[REQUIREMENT] Using the listing below, copy exactly the lines from the one containing "Lines of VASP's" to the one containing "The run reads", both lines included, and no others.

══ EXCERPTED DATA ══

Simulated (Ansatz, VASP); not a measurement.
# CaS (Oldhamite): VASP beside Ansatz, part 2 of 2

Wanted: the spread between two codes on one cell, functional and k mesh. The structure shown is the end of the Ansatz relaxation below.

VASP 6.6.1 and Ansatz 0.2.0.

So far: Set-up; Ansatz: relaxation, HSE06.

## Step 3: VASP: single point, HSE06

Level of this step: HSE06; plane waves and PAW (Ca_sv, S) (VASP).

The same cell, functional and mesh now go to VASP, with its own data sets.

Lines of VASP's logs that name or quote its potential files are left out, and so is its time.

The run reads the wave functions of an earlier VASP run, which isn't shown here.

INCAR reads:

═══

[EXERCISE RESPONSE]
Lines of VASP's logs that name or quote its potential files are left out, and so is its time.

The run reads the wave functions of an earlier VASP run, which isn't shown here.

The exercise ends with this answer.